WORK TASK:
Copy the data that follows, exactly and completely.

INFORMATION:
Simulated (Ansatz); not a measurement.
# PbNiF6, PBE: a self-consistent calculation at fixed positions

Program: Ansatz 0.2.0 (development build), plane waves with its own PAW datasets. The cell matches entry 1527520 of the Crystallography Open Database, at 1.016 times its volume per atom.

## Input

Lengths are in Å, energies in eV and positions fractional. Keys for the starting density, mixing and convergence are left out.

EXERCISE RESPONSE:
Simulated (Ansatz); not a measurement.
# PbNiF6, PBE: a self-consistent calculation at fixed positions

Program: Ansatz 0.2.0 (development build), plane waves with its own PAW datasets. The cell matches entry 1527520 of the Crystallography Open Database, at 1.016 times its volume per atom.

## Input

Lengths are in Å, energies in eV and positions fractional. Keys for the starting density, mixing and convergence are left out.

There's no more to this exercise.